▶ _Task item_
Output, word for word, every line from the start of the listing down to and including the line that contains "This is the PBE-relaxed structure."; include nothing else.

+++ Listed entries +++

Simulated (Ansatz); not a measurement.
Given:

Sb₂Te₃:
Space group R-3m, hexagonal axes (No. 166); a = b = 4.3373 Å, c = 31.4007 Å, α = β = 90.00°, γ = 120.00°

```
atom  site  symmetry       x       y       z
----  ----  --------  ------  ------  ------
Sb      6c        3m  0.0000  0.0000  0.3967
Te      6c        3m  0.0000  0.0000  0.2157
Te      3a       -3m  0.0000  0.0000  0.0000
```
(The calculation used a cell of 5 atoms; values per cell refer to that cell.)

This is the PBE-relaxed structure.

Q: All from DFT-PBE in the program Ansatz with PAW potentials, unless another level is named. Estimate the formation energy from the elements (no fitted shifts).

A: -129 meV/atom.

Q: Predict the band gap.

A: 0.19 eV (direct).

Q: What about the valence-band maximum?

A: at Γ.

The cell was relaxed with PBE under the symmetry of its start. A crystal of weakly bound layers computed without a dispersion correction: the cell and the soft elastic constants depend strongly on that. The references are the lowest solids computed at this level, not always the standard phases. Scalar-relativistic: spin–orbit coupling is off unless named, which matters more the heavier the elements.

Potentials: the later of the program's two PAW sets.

+++

▶ _Answer section_
Simulated (Ansatz); not a measurement.
Given:

Sb₂Te₃:
Space group R-3m, hexagonal axes (No. 166); a = b = 4.3373 Å, c = 31.4007 Å, α = β = 90.00°, γ = 120.00°

```
atom  site  symmetry       x       y       z
----  ----  --------  ------  ------  ------
Sb      6c        3m  0.0000  0.0000  0.3967
Te      6c        3m  0.0000  0.0000  0.2157
Te      3a       -3m  0.0000  0.0000  0.0000
```
(The calculation used a cell of 5 atoms; values per cell refer to that cell.)

This is the PBE-relaxed structure.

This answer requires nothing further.